§ Extracted material
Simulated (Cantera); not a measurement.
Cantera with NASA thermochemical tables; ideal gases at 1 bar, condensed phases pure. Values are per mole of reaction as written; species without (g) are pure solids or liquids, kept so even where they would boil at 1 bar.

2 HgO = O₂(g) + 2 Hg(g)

§ Assigned task
Create a word-for-word copy of the whole listing.

§ Task answer
Simulated (Cantera); not a measurement.
Cantera with NASA thermochemical tables; ideal gases at 1 bar, condensed phases pure. Values are per mole of reaction as written; species without (g) are pure solids or liquids, kept so even where they would boil at 1 bar.

2 HgO = O₂(g) + 2 Hg(g)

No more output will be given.